**PROVIDED RECORDS:**
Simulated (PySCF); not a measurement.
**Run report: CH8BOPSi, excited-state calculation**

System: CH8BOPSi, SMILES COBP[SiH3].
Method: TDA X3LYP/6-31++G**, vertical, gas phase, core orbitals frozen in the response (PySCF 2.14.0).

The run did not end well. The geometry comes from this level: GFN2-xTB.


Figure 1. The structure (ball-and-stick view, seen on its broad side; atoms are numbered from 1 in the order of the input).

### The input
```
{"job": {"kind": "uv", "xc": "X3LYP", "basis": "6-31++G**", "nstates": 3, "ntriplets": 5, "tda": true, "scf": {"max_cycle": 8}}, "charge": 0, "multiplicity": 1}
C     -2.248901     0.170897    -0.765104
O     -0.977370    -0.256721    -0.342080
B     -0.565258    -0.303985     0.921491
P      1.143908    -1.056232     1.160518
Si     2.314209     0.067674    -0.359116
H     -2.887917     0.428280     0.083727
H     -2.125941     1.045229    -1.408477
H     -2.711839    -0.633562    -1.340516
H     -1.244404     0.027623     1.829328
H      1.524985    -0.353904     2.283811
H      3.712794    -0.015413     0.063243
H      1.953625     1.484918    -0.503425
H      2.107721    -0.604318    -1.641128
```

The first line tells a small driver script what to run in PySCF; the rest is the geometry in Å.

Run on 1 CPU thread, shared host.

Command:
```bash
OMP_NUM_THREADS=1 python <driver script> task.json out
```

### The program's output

**ACTION ITEM:**
Send back each record exactly, and include them all.

**RESPONSE BOX:**
Simulated (PySCF); not a measurement.
**Run report: CH8BOPSi, excited-state calculation**

System: CH8BOPSi, SMILES COBP[SiH3].
Method: TDA X3LYP/6-31++G**, vertical, gas phase, core orbitals frozen in the response (PySCF 2.14.0).

The run did not end well. The geometry comes from this level: GFN2-xTB.


Figure 1. The structure (ball-and-stick view, seen on its broad side; atoms are numbered from 1 in the order of the input).

### The input
```
{"job": {"kind": "uv", "xc": "X3LYP", "basis": "6-31++G**", "nstates": 3, "ntriplets": 5, "tda": true, "scf": {"max_cycle": 8}}, "charge": 0, "multiplicity": 1}
C     -2.248901     0.170897    -0.765104
O     -0.977370    -0.256721    -0.342080
B     -0.565258    -0.303985     0.921491
P      1.143908    -1.056232     1.160518
Si     2.314209     0.067674    -0.359116
H     -2.887917     0.428280     0.083727
H     -2.125941     1.045229    -1.408477
H     -2.711839    -0.633562    -1.340516
H     -1.244404     0.027623     1.829328
H      1.524985    -0.353904     2.283811
H      3.712794    -0.015413     0.063243
H      1.953625     1.484918    -0.503425
H      2.107721    -0.604318    -1.641128
```

The first line tells a small driver script what to run in PySCF; the rest is the geometry in Å.

Run on 1 CPU thread, shared host.

Command:
```bash
OMP_NUM_THREADS=1 python <driver script> task.json out
```

### The program's output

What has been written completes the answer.